* [Data for analysis]:
--- START ---
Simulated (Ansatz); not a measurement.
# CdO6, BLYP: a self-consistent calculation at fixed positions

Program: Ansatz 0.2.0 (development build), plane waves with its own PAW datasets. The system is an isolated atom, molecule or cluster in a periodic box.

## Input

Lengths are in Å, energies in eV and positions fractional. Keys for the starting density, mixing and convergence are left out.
--- END ---

* [Assignment]: Repeat each line above exactly as written.

* [Response box]:
Simulated (Ansatz); not a measurement.
# CdO6, BLYP: a self-consistent calculation at fixed positions

Program: Ansatz 0.2.0 (development build), plane waves with its own PAW datasets. The system is an isolated atom, molecule or cluster in a periodic box.

## Input

Lengths are in Å, energies in eV and positions fractional. Keys for the starting density, mixing and convergence are left out.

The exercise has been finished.